### ASSIGNED TASK
Without altering anything, repeat each of the records.

### ENTRIES PROVIDED
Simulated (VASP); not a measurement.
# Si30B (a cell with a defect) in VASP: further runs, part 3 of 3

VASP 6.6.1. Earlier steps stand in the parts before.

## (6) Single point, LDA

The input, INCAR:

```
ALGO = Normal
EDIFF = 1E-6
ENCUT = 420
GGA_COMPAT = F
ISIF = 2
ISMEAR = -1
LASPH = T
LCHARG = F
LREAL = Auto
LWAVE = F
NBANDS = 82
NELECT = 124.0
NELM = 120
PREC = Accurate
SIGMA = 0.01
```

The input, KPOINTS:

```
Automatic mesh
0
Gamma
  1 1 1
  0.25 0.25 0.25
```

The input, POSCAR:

### WRITTEN ANSWER
Simulated (VASP); not a measurement.
# Si30B (a cell with a defect) in VASP: further runs, part 3 of 3

VASP 6.6.1. Earlier steps stand in the parts before.

## (6) Single point, LDA

The input, INCAR:

```
ALGO = Normal
EDIFF = 1E-6
ENCUT = 420
GGA_COMPAT = F
ISIF = 2
ISMEAR = -1
LASPH = T
LCHARG = F
LREAL = Auto
LWAVE = F
NBANDS = 82
NELECT = 124.0
NELM = 120
PREC = Accurate
SIGMA = 0.01
```

The input, KPOINTS:

```
Automatic mesh
0
Gamma
  1 1 1
  0.25 0.25 0.25
```

The input, POSCAR:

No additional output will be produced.